§ Exercise:
Send back every record exactly.

----- Dataset excerpts
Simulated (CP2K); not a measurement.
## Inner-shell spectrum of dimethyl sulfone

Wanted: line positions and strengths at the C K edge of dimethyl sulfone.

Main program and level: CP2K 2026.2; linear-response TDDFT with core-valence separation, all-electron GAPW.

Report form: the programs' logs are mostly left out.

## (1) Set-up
----------

§ Worked solution:
Simulated (CP2K); not a measurement.
## Inner-shell spectrum of dimethyl sulfone

Wanted: line positions and strengths at the C K edge of dimethyl sulfone.

Main program and level: CP2K 2026.2; linear-response TDDFT with core-valence separation, all-electron GAPW.

Report form: the programs' logs are mostly left out.

## (1) Set-up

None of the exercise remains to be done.